▶ Required action
Once the line containing "spin polarisation |" has been copied, stop; copy every line before it exactly, beginning with the first line of the material below.

:: Information shown
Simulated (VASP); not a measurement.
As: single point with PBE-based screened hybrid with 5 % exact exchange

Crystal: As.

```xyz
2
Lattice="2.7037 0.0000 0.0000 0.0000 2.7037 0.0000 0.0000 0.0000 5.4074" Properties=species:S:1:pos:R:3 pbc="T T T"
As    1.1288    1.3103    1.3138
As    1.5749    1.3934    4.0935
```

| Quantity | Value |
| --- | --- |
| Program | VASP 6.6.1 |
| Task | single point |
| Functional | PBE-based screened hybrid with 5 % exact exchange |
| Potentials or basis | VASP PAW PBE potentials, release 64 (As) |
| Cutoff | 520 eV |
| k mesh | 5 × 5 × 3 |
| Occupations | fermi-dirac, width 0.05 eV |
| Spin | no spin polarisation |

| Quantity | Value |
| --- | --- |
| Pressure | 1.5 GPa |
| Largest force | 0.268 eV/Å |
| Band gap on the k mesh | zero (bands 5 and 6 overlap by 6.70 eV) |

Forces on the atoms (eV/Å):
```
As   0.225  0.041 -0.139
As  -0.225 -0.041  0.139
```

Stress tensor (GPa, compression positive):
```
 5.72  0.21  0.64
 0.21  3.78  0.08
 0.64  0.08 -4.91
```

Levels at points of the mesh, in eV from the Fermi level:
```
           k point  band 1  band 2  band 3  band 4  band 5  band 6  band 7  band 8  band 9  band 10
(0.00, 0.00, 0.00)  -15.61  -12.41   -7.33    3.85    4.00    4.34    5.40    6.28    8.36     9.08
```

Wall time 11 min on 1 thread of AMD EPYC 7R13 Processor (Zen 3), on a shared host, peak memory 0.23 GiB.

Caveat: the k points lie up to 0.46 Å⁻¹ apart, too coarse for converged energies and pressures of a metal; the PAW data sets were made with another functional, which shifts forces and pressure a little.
::::

▶ Written solution
Simulated (VASP); not a measurement.
As: single point with PBE-based screened hybrid with 5 % exact exchange

Crystal: As.

```xyz
2
Lattice="2.7037 0.0000 0.0000 0.0000 2.7037 0.0000 0.0000 0.0000 5.4074" Properties=species:S:1:pos:R:3 pbc="T T T"
As    1.1288    1.3103    1.3138
As    1.5749    1.3934    4.0935
```

| Quantity | Value |
| --- | --- |
| Program | VASP 6.6.1 |
| Task | single point |
| Functional | PBE-based screened hybrid with 5 % exact exchange |
| Potentials or basis | VASP PAW PBE potentials, release 64 (As) |
| Cutoff | 520 eV |
| k mesh | 5 × 5 × 3 |
| Occupations | fermi-dirac, width 0.05 eV |
| Spin | no spin polarisation |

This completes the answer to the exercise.